SOURCE MATERIAL ▸
╭──

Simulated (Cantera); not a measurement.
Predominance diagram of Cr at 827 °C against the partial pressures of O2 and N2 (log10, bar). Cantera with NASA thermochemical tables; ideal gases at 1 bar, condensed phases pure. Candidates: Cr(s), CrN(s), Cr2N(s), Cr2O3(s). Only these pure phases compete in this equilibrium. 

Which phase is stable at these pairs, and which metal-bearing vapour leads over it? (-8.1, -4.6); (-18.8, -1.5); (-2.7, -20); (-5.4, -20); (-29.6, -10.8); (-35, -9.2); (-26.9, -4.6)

╰──

Set down the whole listing again. Keep every word as it is.

Simulated (Cantera); not a measurement.
Predominance diagram of Cr at 827 °C against the partial pressures of O2 and N2 (log10, bar). Cantera with NASA thermochemical tables; ideal gases at 1 bar, condensed phases pure. Candidates: Cr(s), CrN(s), Cr2N(s), Cr2O3(s). Only these pure phases compete in this equilibrium. 

Which phase is stable at these pairs, and which metal-bearing vapour leads over it? (-8.1, -4.6); (-18.8, -1.5); (-2.7, -20); (-5.4, -20); (-29.6, -10.8); (-35, -9.2); (-26.9, -4.6)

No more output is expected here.